• [STUDY MATERIAL]:
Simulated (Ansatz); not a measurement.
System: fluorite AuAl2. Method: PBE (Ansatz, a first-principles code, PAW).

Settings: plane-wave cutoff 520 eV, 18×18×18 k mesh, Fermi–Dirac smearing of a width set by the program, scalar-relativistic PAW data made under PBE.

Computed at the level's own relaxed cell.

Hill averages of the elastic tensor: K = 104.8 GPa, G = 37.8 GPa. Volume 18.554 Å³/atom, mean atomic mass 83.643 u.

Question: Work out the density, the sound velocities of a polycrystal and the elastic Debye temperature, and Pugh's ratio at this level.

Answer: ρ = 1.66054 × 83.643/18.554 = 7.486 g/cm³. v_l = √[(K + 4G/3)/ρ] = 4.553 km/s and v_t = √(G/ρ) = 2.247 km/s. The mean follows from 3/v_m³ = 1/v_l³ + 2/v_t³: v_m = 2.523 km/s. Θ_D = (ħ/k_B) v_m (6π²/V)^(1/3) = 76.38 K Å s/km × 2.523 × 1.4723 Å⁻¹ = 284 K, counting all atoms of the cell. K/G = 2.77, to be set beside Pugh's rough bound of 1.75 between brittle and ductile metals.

• [ASSIGNED TASK]: Each record must be returned in full and exactly.

• [ANSWER AREA]:
Simulated (Ansatz); not a measurement.
System: fluorite AuAl2. Method: PBE (Ansatz, a first-principles code, PAW).

Settings: plane-wave cutoff 520 eV, 18×18×18 k mesh, Fermi–Dirac smearing of a width set by the program, scalar-relativistic PAW data made under PBE.

Computed at the level's own relaxed cell.

Hill averages of the elastic tensor: K = 104.8 GPa, G = 37.8 GPa. Volume 18.554 Å³/atom, mean atomic mass 83.643 u.

Question: Work out the density, the sound velocities of a polycrystal and the elastic Debye temperature, and Pugh's ratio at this level.

Answer: ρ = 1.66054 × 83.643/18.554 = 7.486 g/cm³. v_l = √[(K + 4G/3)/ρ] = 4.553 km/s and v_t = √(G/ρ) = 2.247 km/s. The mean follows from 3/v_m³ = 1/v_l³ + 2/v_t³: v_m = 2.523 km/s. Θ_D = (ħ/k_B) v_m (6π²/V)^(1/3) = 76.38 K Å s/km × 2.523 × 1.4723 Å⁻¹ = 284 K, counting all atoms of the cell. K/G = 2.77, to be set beside Pugh's rough bound of 1.75 between brittle and ductile metals.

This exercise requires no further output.